• Material provided:
┄┄┄┄┄┄
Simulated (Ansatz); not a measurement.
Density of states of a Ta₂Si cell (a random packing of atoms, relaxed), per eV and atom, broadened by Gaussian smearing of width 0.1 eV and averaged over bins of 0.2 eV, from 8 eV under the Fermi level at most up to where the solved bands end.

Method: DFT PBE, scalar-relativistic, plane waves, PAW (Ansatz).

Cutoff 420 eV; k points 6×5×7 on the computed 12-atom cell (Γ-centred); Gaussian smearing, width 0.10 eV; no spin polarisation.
┄┄┄┄┄┄

• Requirement: Exactly as they appear above, return all of the records.

• Result:
Simulated (Ansatz); not a measurement.
Density of states of a Ta₂Si cell (a random packing of atoms, relaxed), per eV and atom, broadened by Gaussian smearing of width 0.1 eV and averaged over bins of 0.2 eV, from 8 eV under the Fermi level at most up to where the solved bands end.

Method: DFT PBE, scalar-relativistic, plane waves, PAW (Ansatz).

Cutoff 420 eV; k points 6×5×7 on the computed 12-atom cell (Γ-centred); Gaussian smearing, width 0.10 eV; no spin polarisation.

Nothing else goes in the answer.